▸ Assignment: Repeat every entry, word for word, leaving no line out.

▸ Information:
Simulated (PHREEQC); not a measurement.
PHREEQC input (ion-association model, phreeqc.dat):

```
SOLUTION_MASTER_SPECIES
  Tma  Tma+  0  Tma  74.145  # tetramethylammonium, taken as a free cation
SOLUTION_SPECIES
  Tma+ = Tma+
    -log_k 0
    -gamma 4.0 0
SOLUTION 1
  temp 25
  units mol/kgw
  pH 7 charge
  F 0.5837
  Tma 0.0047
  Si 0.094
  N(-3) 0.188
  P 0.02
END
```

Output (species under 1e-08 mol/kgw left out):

▸ Task output:
Simulated (PHREEQC); not a measurement.
PHREEQC input (ion-association model, phreeqc.dat):

```
SOLUTION_MASTER_SPECIES
  Tma  Tma+  0  Tma  74.145  # tetramethylammonium, taken as a free cation
SOLUTION_SPECIES
  Tma+ = Tma+
    -log_k 0
    -gamma 4.0 0
SOLUTION 1
  temp 25
  units mol/kgw
  pH 7 charge
  F 0.5837
  Tma 0.0047
  Si 0.094
  N(-3) 0.188
  P 0.02
END
```

Output (species under 1e-08 mol/kgw left out):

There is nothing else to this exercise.